Available data:
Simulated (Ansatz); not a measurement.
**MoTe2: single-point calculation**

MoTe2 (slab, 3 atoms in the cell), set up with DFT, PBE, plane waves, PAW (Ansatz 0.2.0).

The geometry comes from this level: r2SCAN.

Requirement:
With nothing left out, output the whole listing exactly.

Solution:
Simulated (Ansatz); not a measurement.
**MoTe2: single-point calculation**

MoTe2 (slab, 3 atoms in the cell), set up with DFT, PBE, plane waves, PAW (Ansatz 0.2.0).

The geometry comes from this level: r2SCAN.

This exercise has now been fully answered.